**EXERCISE:** Output every entry exactly as written.

*** DATA SUPPLIED Section Begins ***
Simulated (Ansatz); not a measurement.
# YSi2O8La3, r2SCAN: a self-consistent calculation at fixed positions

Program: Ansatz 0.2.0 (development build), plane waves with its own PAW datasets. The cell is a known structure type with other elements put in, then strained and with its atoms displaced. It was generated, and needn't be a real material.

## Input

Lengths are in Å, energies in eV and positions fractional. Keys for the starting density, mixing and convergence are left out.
*** DATA SUPPLIED Section Ends ***

**RESULT:**
Simulated (Ansatz); not a measurement.
# YSi2O8La3, r2SCAN: a self-consistent calculation at fixed positions

Program: Ansatz 0.2.0 (development build), plane waves with its own PAW datasets. The cell is a known structure type with other elements put in, then strained and with its atoms displaced. It was generated, and needn't be a real material.

## Input

Lengths are in Å, energies in eV and positions fractional. Keys for the starting density, mixing and convergence are left out.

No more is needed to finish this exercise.